■ **Data**:
▬▬▬▬▬▬

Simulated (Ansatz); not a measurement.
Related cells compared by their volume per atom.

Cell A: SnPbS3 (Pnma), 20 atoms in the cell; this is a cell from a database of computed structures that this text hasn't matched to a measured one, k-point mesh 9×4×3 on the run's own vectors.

▬▬▬▬▬▬

■ **Work request**: Transcribe every entry, keeping each line exactly as it reads.

■ **Written answer**:
Simulated (Ansatz); not a measurement.
Related cells compared by their volume per atom.

Cell A: SnPbS3 (Pnma), 20 atoms in the cell; this is a cell from a database of computed structures that this text hasn't matched to a measured one, k-point mesh 9×4×3 on the run's own vectors.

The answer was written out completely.